**Records provided**:
^^^^^^^^^^^^^^^^

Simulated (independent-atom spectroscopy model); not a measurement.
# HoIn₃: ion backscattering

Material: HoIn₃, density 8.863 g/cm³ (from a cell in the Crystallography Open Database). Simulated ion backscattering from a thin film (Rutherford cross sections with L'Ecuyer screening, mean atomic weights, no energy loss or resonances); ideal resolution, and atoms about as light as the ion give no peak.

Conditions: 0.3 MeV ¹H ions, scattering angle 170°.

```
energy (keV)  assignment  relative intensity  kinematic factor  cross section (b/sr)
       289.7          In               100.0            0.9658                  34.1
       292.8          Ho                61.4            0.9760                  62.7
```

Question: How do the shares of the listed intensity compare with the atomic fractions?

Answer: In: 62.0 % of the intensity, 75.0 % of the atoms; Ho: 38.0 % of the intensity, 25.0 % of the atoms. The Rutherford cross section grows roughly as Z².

^^^^^^^^^^^^^^^^

**Brief**: All of the entries above are to be written out again exactly.

**Exercise solution**:
Simulated (independent-atom spectroscopy model); not a measurement.
# HoIn₃: ion backscattering

Material: HoIn₃, density 8.863 g/cm³ (from a cell in the Crystallography Open Database). Simulated ion backscattering from a thin film (Rutherford cross sections with L'Ecuyer screening, mean atomic weights, no energy loss or resonances); ideal resolution, and atoms about as light as the ion give no peak.

Conditions: 0.3 MeV ¹H ions, scattering angle 170°.

```
energy (keV)  assignment  relative intensity  kinematic factor  cross section (b/sr)
       289.7          In               100.0            0.9658                  34.1
       292.8          Ho                61.4            0.9760                  62.7
```

Question: How do the shares of the listed intensity compare with the atomic fractions?

Answer: In: 62.0 % of the intensity, 75.0 % of the atoms; Ho: 38.0 % of the intensity, 25.0 % of the atoms. The Rutherford cross section grows roughly as Z².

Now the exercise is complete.